*** Block opens ***
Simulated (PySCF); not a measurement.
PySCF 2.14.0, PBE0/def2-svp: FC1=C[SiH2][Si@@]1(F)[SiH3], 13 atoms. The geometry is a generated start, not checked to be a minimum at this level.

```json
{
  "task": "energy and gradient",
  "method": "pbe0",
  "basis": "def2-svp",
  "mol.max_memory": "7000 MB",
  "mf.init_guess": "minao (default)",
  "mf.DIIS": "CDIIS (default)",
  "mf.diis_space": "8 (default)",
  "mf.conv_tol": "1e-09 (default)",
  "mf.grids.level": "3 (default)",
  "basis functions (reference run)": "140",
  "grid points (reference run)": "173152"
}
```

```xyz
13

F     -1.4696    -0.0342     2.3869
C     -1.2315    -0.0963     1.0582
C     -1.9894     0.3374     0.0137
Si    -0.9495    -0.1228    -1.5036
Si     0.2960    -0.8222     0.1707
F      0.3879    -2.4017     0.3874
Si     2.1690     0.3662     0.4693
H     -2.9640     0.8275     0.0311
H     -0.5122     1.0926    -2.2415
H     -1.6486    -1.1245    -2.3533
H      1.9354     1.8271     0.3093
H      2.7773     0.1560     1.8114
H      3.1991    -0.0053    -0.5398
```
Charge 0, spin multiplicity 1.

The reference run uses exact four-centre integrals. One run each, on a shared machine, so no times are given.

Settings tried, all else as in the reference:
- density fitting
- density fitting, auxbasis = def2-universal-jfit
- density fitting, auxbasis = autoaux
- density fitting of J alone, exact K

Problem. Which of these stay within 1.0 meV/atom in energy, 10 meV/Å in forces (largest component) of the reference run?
*** Block closes ***

» REQUIRED ACTION: The response should be the listing above, limited to the lines between the one holding "- density fitting, auxbasis = def2-universal-jfit" and the one holding "- density fitting of J alone, exact K", inclusive, reproduced exactly.

» RESULT:
- density fitting, auxbasis = def2-universal-jfit
- density fitting, auxbasis = autoaux
- density fitting of J alone, exact K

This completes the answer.